Assigned task
Extract all of the entries and give them again, word for word.

====== Material shown

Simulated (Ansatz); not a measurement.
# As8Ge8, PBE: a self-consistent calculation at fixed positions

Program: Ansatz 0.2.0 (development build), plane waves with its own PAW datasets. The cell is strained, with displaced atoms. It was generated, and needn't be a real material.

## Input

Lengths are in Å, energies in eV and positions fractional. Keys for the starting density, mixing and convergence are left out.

============

Expected answer
Simulated (Ansatz); not a measurement.
# As8Ge8, PBE: a self-consistent calculation at fixed positions

Program: Ansatz 0.2.0 (development build), plane waves with its own PAW datasets. The cell is strained, with displaced atoms. It was generated, and needn't be a real material.

## Input

Lengths are in Å, energies in eV and positions fractional. Keys for the starting density, mixing and convergence are left out.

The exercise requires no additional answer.